#### SUPPLIED ENTRIES:
[Start of section]
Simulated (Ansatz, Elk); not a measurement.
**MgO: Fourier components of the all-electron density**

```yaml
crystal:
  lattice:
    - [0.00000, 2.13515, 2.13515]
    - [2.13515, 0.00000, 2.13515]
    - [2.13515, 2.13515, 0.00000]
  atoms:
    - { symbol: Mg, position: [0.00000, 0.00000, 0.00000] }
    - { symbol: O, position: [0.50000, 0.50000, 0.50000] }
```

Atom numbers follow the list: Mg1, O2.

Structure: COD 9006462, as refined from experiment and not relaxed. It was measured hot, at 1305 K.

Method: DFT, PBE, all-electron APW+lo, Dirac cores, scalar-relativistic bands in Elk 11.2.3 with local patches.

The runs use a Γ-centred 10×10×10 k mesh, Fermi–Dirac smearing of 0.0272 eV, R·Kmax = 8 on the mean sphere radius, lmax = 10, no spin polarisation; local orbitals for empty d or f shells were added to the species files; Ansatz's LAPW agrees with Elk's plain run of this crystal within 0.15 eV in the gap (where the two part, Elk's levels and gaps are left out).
[End of section]

Beginning with the very first line of the material above, give each line again exactly, ending with the line that contains "Method: DFT, PBE, all-electron".

#### EXERCISE SOLUTION:
Simulated (Ansatz, Elk); not a measurement.
**MgO: Fourier components of the all-electron density**

```yaml
crystal:
  lattice:
    - [0.00000, 2.13515, 2.13515]
    - [2.13515, 0.00000, 2.13515]
    - [2.13515, 2.13515, 0.00000]
  atoms:
    - { symbol: Mg, position: [0.00000, 0.00000, 0.00000] }
    - { symbol: O, position: [0.50000, 0.50000, 0.50000] }
```

Atom numbers follow the list: Mg1, O2.

Structure: COD 9006462, as refined from experiment and not relaxed. It was measured hot, at 1305 K.

Method: DFT, PBE, all-electron APW+lo, Dirac cores, scalar-relativistic bands in Elk 11.2.3 with local patches.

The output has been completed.